BEGIN

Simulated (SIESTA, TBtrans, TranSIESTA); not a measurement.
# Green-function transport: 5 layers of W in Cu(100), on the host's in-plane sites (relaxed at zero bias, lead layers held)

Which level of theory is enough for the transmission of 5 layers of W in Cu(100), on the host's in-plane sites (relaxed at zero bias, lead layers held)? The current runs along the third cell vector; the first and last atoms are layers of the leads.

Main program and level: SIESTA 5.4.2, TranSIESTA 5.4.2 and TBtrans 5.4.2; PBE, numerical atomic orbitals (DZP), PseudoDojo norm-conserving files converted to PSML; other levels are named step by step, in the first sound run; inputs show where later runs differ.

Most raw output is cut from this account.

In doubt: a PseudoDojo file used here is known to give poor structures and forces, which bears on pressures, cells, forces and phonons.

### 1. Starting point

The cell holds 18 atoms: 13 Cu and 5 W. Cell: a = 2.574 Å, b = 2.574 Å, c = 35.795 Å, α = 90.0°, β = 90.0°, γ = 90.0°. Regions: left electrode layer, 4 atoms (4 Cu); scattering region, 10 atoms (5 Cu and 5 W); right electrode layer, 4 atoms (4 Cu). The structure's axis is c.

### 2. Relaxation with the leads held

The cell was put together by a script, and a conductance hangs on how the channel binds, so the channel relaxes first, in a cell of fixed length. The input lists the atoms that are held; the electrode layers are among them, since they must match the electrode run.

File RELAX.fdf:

END

▶ Work instruction:
In the data above, find the line with "Main program and" and the line with "### 2. Relaxation with the leads held". Retype both, plus every line between them, exactly.

▶ Written response:
Main program and level: SIESTA 5.4.2, TranSIESTA 5.4.2 and TBtrans 5.4.2; PBE, numerical atomic orbitals (DZP), PseudoDojo norm-conserving files converted to PSML; other levels are named step by step, in the first sound run; inputs show where later runs differ.

Most raw output is cut from this account.

In doubt: a PseudoDojo file used here is known to give poor structures and forces, which bears on pressures, cells, forces and phonons.

### 1. Starting point

The cell holds 18 atoms: 13 Cu and 5 W. Cell: a = 2.574 Å, b = 2.574 Å, c = 35.795 Å, α = 90.0°, β = 90.0°, γ = 90.0°. Regions: left electrode layer, 4 atoms (4 Cu); scattering region, 10 atoms (5 Cu and 5 W); right electrode layer, 4 atoms (4 Cu). The structure's axis is c.

### 2. Relaxation with the leads held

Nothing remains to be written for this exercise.